#### Activity:
Set down the lines of the data exactly, starting at the first and stopping after the line containing "interpolated bands (continued)**".

#### Record extracts:
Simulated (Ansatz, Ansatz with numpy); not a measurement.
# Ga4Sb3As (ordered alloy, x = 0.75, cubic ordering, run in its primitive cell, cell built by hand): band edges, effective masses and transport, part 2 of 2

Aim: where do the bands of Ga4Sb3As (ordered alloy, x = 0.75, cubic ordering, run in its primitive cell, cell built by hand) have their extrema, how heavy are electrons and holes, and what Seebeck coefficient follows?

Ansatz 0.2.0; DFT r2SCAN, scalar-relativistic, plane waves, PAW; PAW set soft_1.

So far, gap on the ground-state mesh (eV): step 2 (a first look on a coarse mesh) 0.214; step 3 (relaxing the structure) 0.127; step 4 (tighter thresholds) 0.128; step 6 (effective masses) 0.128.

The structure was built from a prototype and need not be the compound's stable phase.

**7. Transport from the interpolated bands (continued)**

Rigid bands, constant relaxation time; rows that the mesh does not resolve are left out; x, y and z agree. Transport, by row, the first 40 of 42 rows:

#### Answer area:
Simulated (Ansatz, Ansatz with numpy); not a measurement.
# Ga4Sb3As (ordered alloy, x = 0.75, cubic ordering, run in its primitive cell, cell built by hand): band edges, effective masses and transport, part 2 of 2

Aim: where do the bands of Ga4Sb3As (ordered alloy, x = 0.75, cubic ordering, run in its primitive cell, cell built by hand) have their extrema, how heavy are electrons and holes, and what Seebeck coefficient follows?

Ansatz 0.2.0; DFT r2SCAN, scalar-relativistic, plane waves, PAW; PAW set soft_1.

So far, gap on the ground-state mesh (eV): step 2 (a first look on a coarse mesh) 0.214; step 3 (relaxing the structure) 0.127; step 4 (tighter thresholds) 0.128; step 6 (effective masses) 0.128.

The structure was built from a prototype and need not be the compound's stable phase.

**7. Transport from the interpolated bands (continued)**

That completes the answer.